━━━━━━━━━━

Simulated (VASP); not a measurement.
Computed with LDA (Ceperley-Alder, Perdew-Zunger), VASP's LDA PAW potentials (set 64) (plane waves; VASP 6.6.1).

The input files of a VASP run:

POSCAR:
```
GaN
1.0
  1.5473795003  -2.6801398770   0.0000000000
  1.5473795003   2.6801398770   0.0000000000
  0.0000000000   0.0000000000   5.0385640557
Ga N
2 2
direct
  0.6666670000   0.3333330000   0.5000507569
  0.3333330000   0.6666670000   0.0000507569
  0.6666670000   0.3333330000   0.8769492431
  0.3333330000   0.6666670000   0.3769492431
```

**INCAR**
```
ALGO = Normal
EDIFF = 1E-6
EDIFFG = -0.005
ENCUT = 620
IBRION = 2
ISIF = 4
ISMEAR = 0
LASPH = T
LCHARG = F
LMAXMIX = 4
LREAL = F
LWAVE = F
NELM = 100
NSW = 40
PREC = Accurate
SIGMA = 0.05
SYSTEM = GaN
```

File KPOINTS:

━━━━━━━━━━

[Requirement] The whole block of entries above should be repeated exactly.

[Response]
Simulated (VASP); not a measurement.
Computed with LDA (Ceperley-Alder, Perdew-Zunger), VASP's LDA PAW potentials (set 64) (plane waves; VASP 6.6.1).

The input files of a VASP run:

POSCAR:
```
GaN
1.0
  1.5473795003  -2.6801398770   0.0000000000
  1.5473795003   2.6801398770   0.0000000000
  0.0000000000   0.0000000000   5.0385640557
Ga N
2 2
direct
  0.6666670000   0.3333330000   0.5000507569
  0.3333330000   0.6666670000   0.0000507569
  0.6666670000   0.3333330000   0.8769492431
  0.3333330000   0.6666670000   0.3769492431
```

**INCAR**
```
ALGO = Normal
EDIFF = 1E-6
EDIFFG = -0.005
ENCUT = 620
IBRION = 2
ISIF = 4
ISMEAR = 0
LASPH = T
LCHARG = F
LMAXMIX = 4
LREAL = F
LWAVE = F
NELM = 100
NSW = 40
PREC = Accurate
SIGMA = 0.05
SYSTEM = GaN
```

File KPOINTS:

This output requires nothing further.